- _REQUIRED ACTION_: What is needed is an exact retyping of the records below, from the first line through the line that contains "(a) PBEsol-D3(BJ); (b) HSE06; (c) r2SCAN.".

*** Block opens ***

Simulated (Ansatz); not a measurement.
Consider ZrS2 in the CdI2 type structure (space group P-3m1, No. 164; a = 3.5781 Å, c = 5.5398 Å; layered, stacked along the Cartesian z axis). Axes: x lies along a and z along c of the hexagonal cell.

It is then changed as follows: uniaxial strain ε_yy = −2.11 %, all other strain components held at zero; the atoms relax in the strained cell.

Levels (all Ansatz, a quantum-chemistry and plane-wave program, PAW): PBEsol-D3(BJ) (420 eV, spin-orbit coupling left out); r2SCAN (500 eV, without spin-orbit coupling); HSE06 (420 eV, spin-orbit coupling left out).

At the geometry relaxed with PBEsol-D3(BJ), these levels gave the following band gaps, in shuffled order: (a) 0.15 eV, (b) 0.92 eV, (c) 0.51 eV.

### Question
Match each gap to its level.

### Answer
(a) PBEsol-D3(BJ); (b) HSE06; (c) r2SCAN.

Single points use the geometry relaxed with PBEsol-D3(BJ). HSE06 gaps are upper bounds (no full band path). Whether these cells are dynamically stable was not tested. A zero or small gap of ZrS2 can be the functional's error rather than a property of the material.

*** Block closes ***

- _WRITTEN SOLUTION_:
Simulated (Ansatz); not a measurement.
Consider ZrS2 in the CdI2 type structure (space group P-3m1, No. 164; a = 3.5781 Å, c = 5.5398 Å; layered, stacked along the Cartesian z axis). Axes: x lies along a and z along c of the hexagonal cell.

It is then changed as follows: uniaxial strain ε_yy = −2.11 %, all other strain components held at zero; the atoms relax in the strained cell.

Levels (all Ansatz, a quantum-chemistry and plane-wave program, PAW): PBEsol-D3(BJ) (420 eV, spin-orbit coupling left out); r2SCAN (500 eV, without spin-orbit coupling); HSE06 (420 eV, spin-orbit coupling left out).

At the geometry relaxed with PBEsol-D3(BJ), these levels gave the following band gaps, in shuffled order: (a) 0.15 eV, (b) 0.92 eV, (c) 0.51 eV.

### Question
Match each gap to its level.

### Answer
(a) PBEsol-D3(BJ); (b) HSE06; (c) r2SCAN.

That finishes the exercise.